Records shown:
++++++++++++++++++++

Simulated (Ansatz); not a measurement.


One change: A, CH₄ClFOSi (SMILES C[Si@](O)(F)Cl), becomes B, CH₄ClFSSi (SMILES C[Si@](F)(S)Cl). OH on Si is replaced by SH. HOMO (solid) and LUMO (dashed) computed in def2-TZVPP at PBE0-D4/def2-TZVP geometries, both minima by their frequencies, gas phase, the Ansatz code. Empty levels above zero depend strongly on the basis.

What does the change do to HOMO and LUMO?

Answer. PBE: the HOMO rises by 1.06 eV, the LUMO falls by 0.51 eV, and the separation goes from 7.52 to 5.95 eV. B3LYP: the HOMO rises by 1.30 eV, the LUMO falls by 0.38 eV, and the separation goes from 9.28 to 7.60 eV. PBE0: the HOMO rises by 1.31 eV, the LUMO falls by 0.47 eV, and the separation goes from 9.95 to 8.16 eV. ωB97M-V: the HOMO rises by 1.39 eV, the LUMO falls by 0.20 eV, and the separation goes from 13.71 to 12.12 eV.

++++++++++++++++++++

Lines from the start of the material through the line containing "What does the change do to HOMO and LUMO?" are wanted. Write them out exactly.

Result:
Simulated (Ansatz); not a measurement.


One change: A, CH₄ClFOSi (SMILES C[Si@](O)(F)Cl), becomes B, CH₄ClFSSi (SMILES C[Si@](F)(S)Cl). OH on Si is replaced by SH. HOMO (solid) and LUMO (dashed) computed in def2-TZVPP at PBE0-D4/def2-TZVP geometries, both minima by their frequencies, gas phase, the Ansatz code. Empty levels above zero depend strongly on the basis.

What does the change do to HOMO and LUMO?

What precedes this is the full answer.